> **REQUIREMENT**
Give every line of the material again, exactly as written.

> **RECORDS PROVIDED**
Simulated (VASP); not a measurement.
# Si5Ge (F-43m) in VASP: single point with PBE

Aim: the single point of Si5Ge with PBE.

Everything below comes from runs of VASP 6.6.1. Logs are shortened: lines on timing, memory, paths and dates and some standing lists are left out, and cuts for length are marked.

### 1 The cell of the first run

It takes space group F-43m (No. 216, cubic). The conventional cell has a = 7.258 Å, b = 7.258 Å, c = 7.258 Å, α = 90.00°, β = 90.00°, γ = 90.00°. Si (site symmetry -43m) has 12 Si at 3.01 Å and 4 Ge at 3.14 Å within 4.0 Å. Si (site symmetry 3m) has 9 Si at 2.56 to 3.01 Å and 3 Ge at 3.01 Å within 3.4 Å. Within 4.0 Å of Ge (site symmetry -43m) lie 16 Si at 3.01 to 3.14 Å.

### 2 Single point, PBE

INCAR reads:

> **WRITTEN RESPONSE**
Simulated (VASP); not a measurement.
# Si5Ge (F-43m) in VASP: single point with PBE

Aim: the single point of Si5Ge with PBE.

Everything below comes from runs of VASP 6.6.1. Logs are shortened: lines on timing, memory, paths and dates and some standing lists are left out, and cuts for length are marked.

### 1 The cell of the first run

It takes space group F-43m (No. 216, cubic). The conventional cell has a = 7.258 Å, b = 7.258 Å, c = 7.258 Å, α = 90.00°, β = 90.00°, γ = 90.00°. Si (site symmetry -43m) has 12 Si at 3.01 Å and 4 Ge at 3.14 Å within 4.0 Å. Si (site symmetry 3m) has 9 Si at 2.56 to 3.01 Å and 3 Ge at 3.01 Å within 3.4 Å. Within 4.0 Å of Ge (site symmetry -43m) lie 16 Si at 3.01 to 3.14 Å.

### 2 Single point, PBE

INCAR reads:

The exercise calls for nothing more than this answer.